■ ■ ■ ■ ■ ■ ■

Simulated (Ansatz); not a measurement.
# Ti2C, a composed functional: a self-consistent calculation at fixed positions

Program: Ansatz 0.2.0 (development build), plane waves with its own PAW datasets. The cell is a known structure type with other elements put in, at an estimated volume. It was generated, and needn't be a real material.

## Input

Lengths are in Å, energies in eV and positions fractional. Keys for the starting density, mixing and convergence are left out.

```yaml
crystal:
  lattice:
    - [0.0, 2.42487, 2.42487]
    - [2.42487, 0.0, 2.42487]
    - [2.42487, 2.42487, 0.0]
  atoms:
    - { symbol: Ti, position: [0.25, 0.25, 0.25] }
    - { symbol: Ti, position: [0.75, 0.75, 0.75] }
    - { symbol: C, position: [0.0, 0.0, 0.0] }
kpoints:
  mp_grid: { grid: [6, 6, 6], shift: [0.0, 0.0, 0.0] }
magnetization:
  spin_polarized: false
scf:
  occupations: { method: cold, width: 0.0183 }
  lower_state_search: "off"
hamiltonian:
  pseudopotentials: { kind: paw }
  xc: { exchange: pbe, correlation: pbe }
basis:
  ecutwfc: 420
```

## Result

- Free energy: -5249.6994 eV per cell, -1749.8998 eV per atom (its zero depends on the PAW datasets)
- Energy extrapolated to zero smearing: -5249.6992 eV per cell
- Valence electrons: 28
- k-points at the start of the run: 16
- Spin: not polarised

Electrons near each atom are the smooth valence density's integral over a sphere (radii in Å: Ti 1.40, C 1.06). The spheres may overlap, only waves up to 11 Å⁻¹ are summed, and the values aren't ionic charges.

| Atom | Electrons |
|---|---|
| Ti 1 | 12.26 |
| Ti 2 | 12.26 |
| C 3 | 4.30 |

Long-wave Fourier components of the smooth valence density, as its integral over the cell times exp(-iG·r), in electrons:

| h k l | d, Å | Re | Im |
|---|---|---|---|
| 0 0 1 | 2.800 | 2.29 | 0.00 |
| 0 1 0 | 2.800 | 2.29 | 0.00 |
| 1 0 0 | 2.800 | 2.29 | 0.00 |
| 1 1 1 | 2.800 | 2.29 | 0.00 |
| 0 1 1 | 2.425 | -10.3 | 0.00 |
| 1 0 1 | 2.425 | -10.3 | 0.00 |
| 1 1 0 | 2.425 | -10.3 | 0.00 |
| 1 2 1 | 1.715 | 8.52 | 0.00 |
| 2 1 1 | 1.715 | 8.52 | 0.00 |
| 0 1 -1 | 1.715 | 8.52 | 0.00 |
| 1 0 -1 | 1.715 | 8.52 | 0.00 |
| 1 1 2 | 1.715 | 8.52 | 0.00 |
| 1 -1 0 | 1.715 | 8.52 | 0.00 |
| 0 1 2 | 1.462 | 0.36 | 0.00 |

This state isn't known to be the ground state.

■ ■ ■ ■ ■ ■ ■

BRIEF: What the task asks for is a word-for-word repeat of the lines above, from the first through the one containing "- Free energy: -5249.6994".

YOUR SOLUTION:
Simulated (Ansatz); not a measurement.
# Ti2C, a composed functional: a self-consistent calculation at fixed positions

Program: Ansatz 0.2.0 (development build), plane waves with its own PAW datasets. The cell is a known structure type with other elements put in, at an estimated volume. It was generated, and needn't be a real material.

## Input

Lengths are in Å, energies in eV and positions fractional. Keys for the starting density, mixing and convergence are left out.

```yaml
crystal:
  lattice:
    - [0.0, 2.42487, 2.42487]
    - [2.42487, 0.0, 2.42487]
    - [2.42487, 2.42487, 0.0]
  atoms:
    - { symbol: Ti, position: [0.25, 0.25, 0.25] }
    - { symbol: Ti, position: [0.75, 0.75, 0.75] }
    - { symbol: C, position: [0.0, 0.0, 0.0] }
kpoints:
  mp_grid: { grid: [6, 6, 6], shift: [0.0, 0.0, 0.0] }
magnetization:
  spin_polarized: false
scf:
  occupations: { method: cold, width: 0.0183 }
  lower_state_search: "off"
hamiltonian:
  pseudopotentials: { kind: paw }
  xc: { exchange: pbe, correlation: pbe }
basis:
  ecutwfc: 420
```

## Result

- Free energy: -5249.6994 eV per cell, -1749.8998 eV per atom (its zero depends on the PAW datasets)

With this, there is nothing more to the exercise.